### [Provided records]
=-=-=-=-=

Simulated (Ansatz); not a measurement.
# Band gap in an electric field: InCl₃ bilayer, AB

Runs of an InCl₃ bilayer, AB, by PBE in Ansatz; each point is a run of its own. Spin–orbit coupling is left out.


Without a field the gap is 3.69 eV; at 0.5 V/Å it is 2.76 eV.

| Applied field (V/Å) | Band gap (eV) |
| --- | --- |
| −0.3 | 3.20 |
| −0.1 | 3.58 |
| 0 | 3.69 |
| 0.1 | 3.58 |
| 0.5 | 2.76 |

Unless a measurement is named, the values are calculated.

=-=-=-=-=

### [Brief]
Up to and including the line with "0.5 | 2.76 |", transcribe the entries above exactly, starting from their first line.

### [Your response]
Simulated (Ansatz); not a measurement.
# Band gap in an electric field: InCl₃ bilayer, AB

Runs of an InCl₃ bilayer, AB, by PBE in Ansatz; each point is a run of its own. Spin–orbit coupling is left out.


Without a field the gap is 3.69 eV; at 0.5 V/Å it is 2.76 eV.

| Applied field (V/Å) | Band gap (eV) |
| --- | --- |
| −0.3 | 3.20 |
| −0.1 | 3.58 |
| 0 | 3.69 |
| 0.1 | 3.58 |
| 0.5 | 2.76 |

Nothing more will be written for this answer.